ASSIGNMENT — If a line contains "# A workflow on SiNH4F (SMILES N[SiH2]F)", it is the last one to write out; begin with the first line of the records and copy each exactly.

DATA —
====================

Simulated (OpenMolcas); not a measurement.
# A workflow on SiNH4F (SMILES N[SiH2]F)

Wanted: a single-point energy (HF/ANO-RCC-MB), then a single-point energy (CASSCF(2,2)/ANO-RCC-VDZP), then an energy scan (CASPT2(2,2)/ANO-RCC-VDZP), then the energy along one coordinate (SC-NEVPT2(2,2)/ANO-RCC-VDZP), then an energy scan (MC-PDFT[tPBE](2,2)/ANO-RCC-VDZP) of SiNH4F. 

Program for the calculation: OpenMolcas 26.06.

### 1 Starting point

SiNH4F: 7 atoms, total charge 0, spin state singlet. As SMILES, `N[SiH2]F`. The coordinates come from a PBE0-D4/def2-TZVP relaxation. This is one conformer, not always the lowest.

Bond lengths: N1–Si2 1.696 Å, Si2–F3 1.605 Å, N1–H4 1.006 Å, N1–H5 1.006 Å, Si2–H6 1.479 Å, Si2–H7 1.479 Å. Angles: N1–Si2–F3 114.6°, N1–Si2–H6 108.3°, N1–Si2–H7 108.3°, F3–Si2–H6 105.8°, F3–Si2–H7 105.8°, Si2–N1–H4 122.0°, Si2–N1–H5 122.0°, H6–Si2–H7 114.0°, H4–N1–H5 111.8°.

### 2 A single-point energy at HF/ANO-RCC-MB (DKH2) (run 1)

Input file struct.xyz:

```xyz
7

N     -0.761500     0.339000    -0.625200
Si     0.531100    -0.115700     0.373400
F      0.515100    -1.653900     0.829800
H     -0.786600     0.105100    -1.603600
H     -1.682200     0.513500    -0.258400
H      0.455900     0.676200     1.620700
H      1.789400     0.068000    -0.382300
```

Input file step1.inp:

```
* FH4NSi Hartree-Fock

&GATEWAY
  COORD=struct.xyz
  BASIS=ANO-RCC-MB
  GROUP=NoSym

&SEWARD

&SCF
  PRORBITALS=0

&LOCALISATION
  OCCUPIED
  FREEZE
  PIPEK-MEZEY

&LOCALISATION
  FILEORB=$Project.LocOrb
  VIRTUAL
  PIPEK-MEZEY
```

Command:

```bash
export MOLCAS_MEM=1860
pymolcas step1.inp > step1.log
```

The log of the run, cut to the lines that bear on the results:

====================

EXERCISE RESPONSE —
Simulated (OpenMolcas); not a measurement.
# A workflow on SiNH4F (SMILES N[SiH2]F)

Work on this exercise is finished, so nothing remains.